Type out the data again, word for word and in full.

_Record excerpts_

☆ ☆ ☆ ☆ ☆ ☆ ☆

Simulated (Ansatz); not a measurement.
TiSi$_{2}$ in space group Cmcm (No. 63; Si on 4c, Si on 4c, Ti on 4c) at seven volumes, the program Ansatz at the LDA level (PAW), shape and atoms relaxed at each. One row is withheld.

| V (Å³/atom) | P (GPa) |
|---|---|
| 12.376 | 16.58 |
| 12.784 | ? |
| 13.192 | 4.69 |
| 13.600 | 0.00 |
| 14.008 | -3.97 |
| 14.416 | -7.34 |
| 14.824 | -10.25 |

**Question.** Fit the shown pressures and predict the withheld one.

☆ ☆ ☆ ☆ ☆ ☆ ☆

_Your response_
Simulated (Ansatz); not a measurement.
TiSi$_{2}$ in space group Cmcm (No. 63; Si on 4c, Si on 4c, Ti on 4c) at seven volumes, the program Ansatz at the LDA level (PAW), shape and atoms relaxed at each. One row is withheld.

| V (Å³/atom) | P (GPa) |
|---|---|
| 12.376 | 16.58 |
| 12.784 | ? |
| 13.192 | 4.69 |
| 13.600 | 0.00 |
| 14.008 | -3.97 |
| 14.416 | -7.34 |
| 14.824 | -10.25 |

**Question.** Fit the shown pressures and predict the withheld one.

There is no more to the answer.